> **ACTION ITEM**: Give an exact copy of the data that follows.

> **INFORMATION SHOWN**:
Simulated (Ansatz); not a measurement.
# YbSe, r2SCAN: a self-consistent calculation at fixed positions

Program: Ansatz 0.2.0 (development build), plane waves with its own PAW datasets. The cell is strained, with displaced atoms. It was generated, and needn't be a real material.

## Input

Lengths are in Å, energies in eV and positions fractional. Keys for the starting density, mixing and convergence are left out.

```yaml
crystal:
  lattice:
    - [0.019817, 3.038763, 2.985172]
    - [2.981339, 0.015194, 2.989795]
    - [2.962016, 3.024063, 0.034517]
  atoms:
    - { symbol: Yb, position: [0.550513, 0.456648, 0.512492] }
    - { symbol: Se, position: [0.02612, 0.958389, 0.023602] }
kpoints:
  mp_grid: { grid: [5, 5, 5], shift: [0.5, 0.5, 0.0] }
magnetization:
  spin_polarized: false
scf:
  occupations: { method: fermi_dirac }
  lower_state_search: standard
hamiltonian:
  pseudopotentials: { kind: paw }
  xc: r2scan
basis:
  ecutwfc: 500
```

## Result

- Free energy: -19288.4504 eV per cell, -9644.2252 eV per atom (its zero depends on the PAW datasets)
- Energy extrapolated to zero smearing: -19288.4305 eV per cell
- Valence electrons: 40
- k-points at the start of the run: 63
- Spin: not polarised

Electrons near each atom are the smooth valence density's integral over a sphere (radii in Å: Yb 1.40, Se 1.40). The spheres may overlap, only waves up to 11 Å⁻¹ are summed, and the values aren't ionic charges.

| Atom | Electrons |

> **ANSWER SECTION**:
Simulated (Ansatz); not a measurement.
# YbSe, r2SCAN: a self-consistent calculation at fixed positions

Program: Ansatz 0.2.0 (development build), plane waves with its own PAW datasets. The cell is strained, with displaced atoms. It was generated, and needn't be a real material.

## Input

Lengths are in Å, energies in eV and positions fractional. Keys for the starting density, mixing and convergence are left out.

```yaml
crystal:
  lattice:
    - [0.019817, 3.038763, 2.985172]
    - [2.981339, 0.015194, 2.989795]
    - [2.962016, 3.024063, 0.034517]
  atoms:
    - { symbol: Yb, position: [0.550513, 0.456648, 0.512492] }
    - { symbol: Se, position: [0.02612, 0.958389, 0.023602] }
kpoints:
  mp_grid: { grid: [5, 5, 5], shift: [0.5, 0.5, 0.0] }
magnetization:
  spin_polarized: false
scf:
  occupations: { method: fermi_dirac }
  lower_state_search: standard
hamiltonian:
  pseudopotentials: { kind: paw }
  xc: r2scan
basis:
  ecutwfc: 500
```

## Result

- Free energy: -19288.4504 eV per cell, -9644.2252 eV per atom (its zero depends on the PAW datasets)
- Energy extrapolated to zero smearing: -19288.4305 eV per cell
- Valence electrons: 40
- k-points at the start of the run: 63
- Spin: not polarised

Electrons near each atom are the smooth valence density's integral over a sphere (radii in Å: Yb 1.40, Se 1.40). The spheres may overlap, only waves up to 11 Å⁻¹ are summed, and the values aren't ionic charges.

| Atom | Electrons |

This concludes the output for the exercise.